▶ [Work item]: In full and without alteration, output each record given here.

▶ [Given data]:
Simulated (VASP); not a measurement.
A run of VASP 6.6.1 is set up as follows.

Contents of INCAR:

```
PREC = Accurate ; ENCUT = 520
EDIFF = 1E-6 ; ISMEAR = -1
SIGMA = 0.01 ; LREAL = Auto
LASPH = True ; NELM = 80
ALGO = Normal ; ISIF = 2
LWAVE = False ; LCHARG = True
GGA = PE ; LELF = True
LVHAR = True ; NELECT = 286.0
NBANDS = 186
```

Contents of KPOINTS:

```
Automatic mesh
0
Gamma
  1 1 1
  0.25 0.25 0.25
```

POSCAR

▶ [Problem solution]:
Simulated (VASP); not a measurement.
A run of VASP 6.6.1 is set up as follows.

Contents of INCAR:

```
PREC = Accurate ; ENCUT = 520
EDIFF = 1E-6 ; ISMEAR = -1
SIGMA = 0.01 ; LREAL = Auto
LASPH = True ; NELM = 80
ALGO = Normal ; ISIF = 2
LWAVE = False ; LCHARG = True
GGA = PE ; LELF = True
LVHAR = True ; NELECT = 286.0
NBANDS = 186
```

Contents of KPOINTS:

```
Automatic mesh
0
Gamma
  1 1 1
  0.25 0.25 0.25
```

POSCAR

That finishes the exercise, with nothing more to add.